### Material shown
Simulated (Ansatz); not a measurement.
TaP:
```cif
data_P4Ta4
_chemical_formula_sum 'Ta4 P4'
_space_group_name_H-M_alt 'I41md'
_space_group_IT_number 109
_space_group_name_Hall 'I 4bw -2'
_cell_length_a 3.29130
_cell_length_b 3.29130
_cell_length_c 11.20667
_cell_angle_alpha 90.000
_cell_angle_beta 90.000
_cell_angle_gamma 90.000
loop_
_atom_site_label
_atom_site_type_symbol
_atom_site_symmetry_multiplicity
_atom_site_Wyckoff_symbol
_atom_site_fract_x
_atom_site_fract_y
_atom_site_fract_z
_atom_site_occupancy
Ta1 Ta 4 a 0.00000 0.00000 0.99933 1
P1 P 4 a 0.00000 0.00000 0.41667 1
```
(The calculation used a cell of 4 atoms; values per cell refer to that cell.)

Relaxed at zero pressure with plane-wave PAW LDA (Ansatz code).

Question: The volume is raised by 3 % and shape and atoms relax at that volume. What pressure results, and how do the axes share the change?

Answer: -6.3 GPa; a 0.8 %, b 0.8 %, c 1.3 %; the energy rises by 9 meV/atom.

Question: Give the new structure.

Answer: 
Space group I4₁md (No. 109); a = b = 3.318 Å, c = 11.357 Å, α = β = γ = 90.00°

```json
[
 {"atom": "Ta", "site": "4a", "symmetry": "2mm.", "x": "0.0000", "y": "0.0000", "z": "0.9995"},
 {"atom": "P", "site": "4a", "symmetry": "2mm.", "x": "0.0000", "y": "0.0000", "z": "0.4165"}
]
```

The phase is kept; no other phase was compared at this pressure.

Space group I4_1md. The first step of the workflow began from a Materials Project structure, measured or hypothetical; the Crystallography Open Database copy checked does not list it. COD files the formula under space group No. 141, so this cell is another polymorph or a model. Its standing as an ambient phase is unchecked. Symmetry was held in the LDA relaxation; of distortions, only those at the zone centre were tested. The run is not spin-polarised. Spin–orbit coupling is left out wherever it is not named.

### Brief
Take the entries above and copy them exactly from the first line through the line with "Question: Give the new structure."; leave out every line after it.

### Answer section
Simulated (Ansatz); not a measurement.
TaP:
```cif
data_P4Ta4
_chemical_formula_sum 'Ta4 P4'
_space_group_name_H-M_alt 'I41md'
_space_group_IT_number 109
_space_group_name_Hall 'I 4bw -2'
_cell_length_a 3.29130
_cell_length_b 3.29130
_cell_length_c 11.20667
_cell_angle_alpha 90.000
_cell_angle_beta 90.000
_cell_angle_gamma 90.000
loop_
_atom_site_label
_atom_site_type_symbol
_atom_site_symmetry_multiplicity
_atom_site_Wyckoff_symbol
_atom_site_fract_x
_atom_site_fract_y
_atom_site_fract_z
_atom_site_occupancy
Ta1 Ta 4 a 0.00000 0.00000 0.99933 1
P1 P 4 a 0.00000 0.00000 0.41667 1
```
(The calculation used a cell of 4 atoms; values per cell refer to that cell.)

Relaxed at zero pressure with plane-wave PAW LDA (Ansatz code).

Question: The volume is raised by 3 % and shape and atoms relax at that volume. What pressure results, and how do the axes share the change?

Answer: -6.3 GPa; a 0.8 %, b 0.8 %, c 1.3 %; the energy rises by 9 meV/atom.

Question: Give the new structure.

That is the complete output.